-=-=-=-=-

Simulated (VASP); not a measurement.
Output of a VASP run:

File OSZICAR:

-=-=-=-=-

Nothing may be left out or altered: reproduce the complete listing.

Simulated (VASP); not a measurement.
Output of a VASP run:

File OSZICAR:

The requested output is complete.